Keep to one stretch of the data below, the lines from the one with "Field gradients from" up to and including the one with "D. The nitrogen", and return that stretch exactly.

● **Data provided**

*** Block opens ***

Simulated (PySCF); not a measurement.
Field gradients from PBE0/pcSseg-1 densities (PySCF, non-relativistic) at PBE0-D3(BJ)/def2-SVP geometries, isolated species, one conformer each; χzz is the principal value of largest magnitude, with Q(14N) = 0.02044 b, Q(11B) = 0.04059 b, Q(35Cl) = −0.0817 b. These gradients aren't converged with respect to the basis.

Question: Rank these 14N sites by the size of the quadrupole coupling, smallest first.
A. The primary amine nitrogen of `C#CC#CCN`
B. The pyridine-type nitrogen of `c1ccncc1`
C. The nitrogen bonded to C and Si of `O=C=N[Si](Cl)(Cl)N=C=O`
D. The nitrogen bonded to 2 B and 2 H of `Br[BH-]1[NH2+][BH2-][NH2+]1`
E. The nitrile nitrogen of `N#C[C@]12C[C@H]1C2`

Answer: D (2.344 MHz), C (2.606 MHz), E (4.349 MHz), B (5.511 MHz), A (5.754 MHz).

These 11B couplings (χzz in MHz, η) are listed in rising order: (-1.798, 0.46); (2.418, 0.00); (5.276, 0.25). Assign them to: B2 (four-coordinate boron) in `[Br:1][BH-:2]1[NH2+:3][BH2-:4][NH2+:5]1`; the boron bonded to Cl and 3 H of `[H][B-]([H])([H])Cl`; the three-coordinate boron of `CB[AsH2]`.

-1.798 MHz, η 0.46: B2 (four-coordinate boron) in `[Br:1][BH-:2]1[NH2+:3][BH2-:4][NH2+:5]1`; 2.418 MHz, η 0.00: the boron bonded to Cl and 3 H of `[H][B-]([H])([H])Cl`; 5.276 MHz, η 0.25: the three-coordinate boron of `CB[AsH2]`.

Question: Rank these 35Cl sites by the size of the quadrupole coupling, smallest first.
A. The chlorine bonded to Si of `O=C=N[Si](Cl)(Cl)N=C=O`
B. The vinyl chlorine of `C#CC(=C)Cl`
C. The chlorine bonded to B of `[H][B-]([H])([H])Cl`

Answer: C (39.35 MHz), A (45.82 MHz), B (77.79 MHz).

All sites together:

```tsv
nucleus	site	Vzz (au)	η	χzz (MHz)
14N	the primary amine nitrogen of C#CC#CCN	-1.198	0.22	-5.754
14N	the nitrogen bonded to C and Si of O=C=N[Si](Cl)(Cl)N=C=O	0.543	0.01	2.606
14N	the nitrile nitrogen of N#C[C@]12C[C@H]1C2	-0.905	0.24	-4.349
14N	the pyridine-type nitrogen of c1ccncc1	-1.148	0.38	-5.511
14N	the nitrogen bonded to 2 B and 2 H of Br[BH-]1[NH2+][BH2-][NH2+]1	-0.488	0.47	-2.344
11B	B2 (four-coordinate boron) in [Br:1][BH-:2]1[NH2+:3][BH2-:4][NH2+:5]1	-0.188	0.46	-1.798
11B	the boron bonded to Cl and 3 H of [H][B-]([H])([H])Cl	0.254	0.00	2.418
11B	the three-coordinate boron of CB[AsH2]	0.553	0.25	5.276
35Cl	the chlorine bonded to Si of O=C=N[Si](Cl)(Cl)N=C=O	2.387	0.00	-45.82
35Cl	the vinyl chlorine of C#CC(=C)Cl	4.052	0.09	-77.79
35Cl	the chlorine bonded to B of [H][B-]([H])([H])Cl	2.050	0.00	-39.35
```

*** Block closes ***

● **Reply**
Field gradients from PBE0/pcSseg-1 densities (PySCF, non-relativistic) at PBE0-D3(BJ)/def2-SVP geometries, isolated species, one conformer each; χzz is the principal value of largest magnitude, with Q(14N) = 0.02044 b, Q(11B) = 0.04059 b, Q(35Cl) = −0.0817 b. These gradients aren't converged with respect to the basis.

Question: Rank these 14N sites by the size of the quadrupole coupling, smallest first.
A. The primary amine nitrogen of `C#CC#CCN`
B. The pyridine-type nitrogen of `c1ccncc1`
C. The nitrogen bonded to C and Si of `O=C=N[Si](Cl)(Cl)N=C=O`
D. The nitrogen bonded to 2 B and 2 H of `Br[BH-]1[NH2+][BH2-][NH2+]1`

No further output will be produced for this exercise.